▶ [REQUIRED ACTION]:
Beneath this instruction is a block of data; output from it exactly the lines that run from the one containing "## Worked reading" through the one containing "2 x 2 x 2 |", inclusive.

START SOURCE DATA

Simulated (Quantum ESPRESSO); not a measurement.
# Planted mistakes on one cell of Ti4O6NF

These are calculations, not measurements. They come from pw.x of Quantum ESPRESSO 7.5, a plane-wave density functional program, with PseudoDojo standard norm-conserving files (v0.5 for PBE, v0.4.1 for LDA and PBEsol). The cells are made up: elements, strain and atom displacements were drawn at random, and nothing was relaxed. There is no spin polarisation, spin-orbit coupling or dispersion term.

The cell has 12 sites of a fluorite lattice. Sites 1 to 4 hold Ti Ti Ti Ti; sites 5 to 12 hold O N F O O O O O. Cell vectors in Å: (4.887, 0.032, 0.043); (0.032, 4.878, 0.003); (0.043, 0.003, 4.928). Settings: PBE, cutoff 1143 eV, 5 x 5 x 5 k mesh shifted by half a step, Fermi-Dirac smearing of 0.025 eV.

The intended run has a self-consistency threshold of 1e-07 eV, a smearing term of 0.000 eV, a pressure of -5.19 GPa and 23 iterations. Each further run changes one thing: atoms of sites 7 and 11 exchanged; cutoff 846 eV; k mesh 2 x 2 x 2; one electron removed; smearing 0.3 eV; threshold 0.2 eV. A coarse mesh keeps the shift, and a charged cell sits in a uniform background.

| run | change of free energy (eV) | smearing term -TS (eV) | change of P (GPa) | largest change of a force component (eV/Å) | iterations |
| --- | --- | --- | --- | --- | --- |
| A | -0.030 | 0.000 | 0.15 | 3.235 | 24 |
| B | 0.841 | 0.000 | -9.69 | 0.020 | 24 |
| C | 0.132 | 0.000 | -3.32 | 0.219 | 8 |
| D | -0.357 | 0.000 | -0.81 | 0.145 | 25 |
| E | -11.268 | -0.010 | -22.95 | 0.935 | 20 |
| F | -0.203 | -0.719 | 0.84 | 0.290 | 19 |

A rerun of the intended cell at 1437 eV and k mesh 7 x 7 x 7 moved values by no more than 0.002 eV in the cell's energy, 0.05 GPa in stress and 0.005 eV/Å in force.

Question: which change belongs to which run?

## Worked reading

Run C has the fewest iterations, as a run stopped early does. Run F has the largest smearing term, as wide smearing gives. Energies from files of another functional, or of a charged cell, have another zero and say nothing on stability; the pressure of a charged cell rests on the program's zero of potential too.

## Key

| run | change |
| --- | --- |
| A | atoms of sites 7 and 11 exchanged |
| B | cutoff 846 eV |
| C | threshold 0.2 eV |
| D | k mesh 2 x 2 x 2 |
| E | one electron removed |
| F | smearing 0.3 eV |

END SOURCE DATA

▶ [YOUR SOLUTION]:
## Worked reading

Run C has the fewest iterations, as a run stopped early does. Run F has the largest smearing term, as wide smearing gives. Energies from files of another functional, or of a charged cell, have another zero and say nothing on stability; the pressure of a charged cell rests on the program's zero of potential too.

## Key

| run | change |
| --- | --- |
| A | atoms of sites 7 and 11 exchanged |
| B | cutoff 846 eV |
| C | threshold 0.2 eV |
| D | k mesh 2 x 2 x 2 |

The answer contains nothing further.